++++

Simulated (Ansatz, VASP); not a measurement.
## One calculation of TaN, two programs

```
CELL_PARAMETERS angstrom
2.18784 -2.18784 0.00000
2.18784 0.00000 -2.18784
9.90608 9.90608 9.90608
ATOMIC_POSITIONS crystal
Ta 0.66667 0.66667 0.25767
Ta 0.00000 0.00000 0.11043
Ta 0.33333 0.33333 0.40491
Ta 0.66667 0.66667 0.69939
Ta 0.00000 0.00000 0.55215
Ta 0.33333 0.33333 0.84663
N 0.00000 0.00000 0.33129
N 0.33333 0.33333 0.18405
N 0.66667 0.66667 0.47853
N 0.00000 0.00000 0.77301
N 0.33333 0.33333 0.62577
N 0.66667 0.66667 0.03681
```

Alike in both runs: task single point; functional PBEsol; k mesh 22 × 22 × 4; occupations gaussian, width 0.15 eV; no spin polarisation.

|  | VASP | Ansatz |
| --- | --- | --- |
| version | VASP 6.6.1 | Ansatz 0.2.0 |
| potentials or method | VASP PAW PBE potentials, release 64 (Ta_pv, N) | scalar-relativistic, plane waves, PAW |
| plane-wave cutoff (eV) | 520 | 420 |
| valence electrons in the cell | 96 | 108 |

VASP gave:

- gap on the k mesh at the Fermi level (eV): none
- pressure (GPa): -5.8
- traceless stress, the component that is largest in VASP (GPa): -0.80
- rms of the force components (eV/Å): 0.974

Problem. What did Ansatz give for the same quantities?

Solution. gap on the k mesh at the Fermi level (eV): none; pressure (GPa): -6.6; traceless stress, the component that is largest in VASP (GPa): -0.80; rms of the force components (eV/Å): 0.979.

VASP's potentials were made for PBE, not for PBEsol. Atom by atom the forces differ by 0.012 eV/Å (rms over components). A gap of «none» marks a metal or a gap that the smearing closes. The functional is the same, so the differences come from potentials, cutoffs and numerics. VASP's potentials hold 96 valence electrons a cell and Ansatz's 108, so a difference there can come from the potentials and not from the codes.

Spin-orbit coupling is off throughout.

++++

REQUIREMENT: Once the line containing "- traceless stress, the" has been written out, please stop; every line before it, back to the first line of the records above, should be given exactly.

WRITTEN RESPONSE:
Simulated (Ansatz, VASP); not a measurement.
## One calculation of TaN, two programs

```
CELL_PARAMETERS angstrom
2.18784 -2.18784 0.00000
2.18784 0.00000 -2.18784
9.90608 9.90608 9.90608
ATOMIC_POSITIONS crystal
Ta 0.66667 0.66667 0.25767
Ta 0.00000 0.00000 0.11043
Ta 0.33333 0.33333 0.40491
Ta 0.66667 0.66667 0.69939
Ta 0.00000 0.00000 0.55215
Ta 0.33333 0.33333 0.84663
N 0.00000 0.00000 0.33129
N 0.33333 0.33333 0.18405
N 0.66667 0.66667 0.47853
N 0.00000 0.00000 0.77301
N 0.33333 0.33333 0.62577
N 0.66667 0.66667 0.03681
```

Alike in both runs: task single point; functional PBEsol; k mesh 22 × 22 × 4; occupations gaussian, width 0.15 eV; no spin polarisation.

|  | VASP | Ansatz |
| --- | --- | --- |
| version | VASP 6.6.1 | Ansatz 0.2.0 |
| potentials or method | VASP PAW PBE potentials, release 64 (Ta_pv, N) | scalar-relativistic, plane waves, PAW |
| plane-wave cutoff (eV) | 520 | 420 |
| valence electrons in the cell | 96 | 108 |

VASP gave:

- gap on the k mesh at the Fermi level (eV): none
- pressure (GPa): -5.8
- traceless stress, the component that is largest in VASP (GPa): -0.80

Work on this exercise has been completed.